Source data:
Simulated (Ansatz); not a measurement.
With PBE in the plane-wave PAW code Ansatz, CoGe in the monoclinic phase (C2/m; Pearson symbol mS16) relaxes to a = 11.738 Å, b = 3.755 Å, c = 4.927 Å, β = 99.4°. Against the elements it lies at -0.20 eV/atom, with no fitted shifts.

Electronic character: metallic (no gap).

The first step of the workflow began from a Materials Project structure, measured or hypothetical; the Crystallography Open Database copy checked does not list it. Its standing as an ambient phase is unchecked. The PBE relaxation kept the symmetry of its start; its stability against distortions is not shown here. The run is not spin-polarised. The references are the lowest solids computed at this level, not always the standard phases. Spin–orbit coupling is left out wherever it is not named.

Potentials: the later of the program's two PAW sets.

Required action: Using the entries above, repeat only the lines from the one containing "With PBE in" through the one containing "Electronic character: metallic (no gap).", end lines included.

Task solution:
With PBE in the plane-wave PAW code Ansatz, CoGe in the monoclinic phase (C2/m; Pearson symbol mS16) relaxes to a = 11.738 Å, b = 3.755 Å, c = 4.927 Å, β = 99.4°. Against the elements it lies at -0.20 eV/atom, with no fitted shifts.

Electronic character: metallic (no gap).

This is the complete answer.